-------------------------
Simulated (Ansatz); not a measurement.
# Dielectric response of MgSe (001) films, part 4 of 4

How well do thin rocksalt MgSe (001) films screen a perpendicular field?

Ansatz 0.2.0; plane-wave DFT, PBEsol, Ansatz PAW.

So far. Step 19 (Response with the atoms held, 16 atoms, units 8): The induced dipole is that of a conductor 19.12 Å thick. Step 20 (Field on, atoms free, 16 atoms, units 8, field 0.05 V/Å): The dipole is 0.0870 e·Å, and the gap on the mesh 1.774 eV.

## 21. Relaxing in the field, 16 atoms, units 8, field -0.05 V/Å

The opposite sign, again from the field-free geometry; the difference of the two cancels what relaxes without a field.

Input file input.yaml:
-------------------------

The complete listing above is to be output again exactly.

→ YOUR SOLUTION
Simulated (Ansatz); not a measurement.
# Dielectric response of MgSe (001) films, part 4 of 4

How well do thin rocksalt MgSe (001) films screen a perpendicular field?

Ansatz 0.2.0; plane-wave DFT, PBEsol, Ansatz PAW.

So far. Step 19 (Response with the atoms held, 16 atoms, units 8): The induced dipole is that of a conductor 19.12 Å thick. Step 20 (Field on, atoms free, 16 atoms, units 8, field 0.05 V/Å): The dipole is 0.0870 e·Å, and the gap on the mesh 1.774 eV.

## 21. Relaxing in the field, 16 atoms, units 8, field -0.05 V/Å

The opposite sign, again from the field-free geometry; the difference of the two cancels what relaxes without a field.

Input file input.yaml:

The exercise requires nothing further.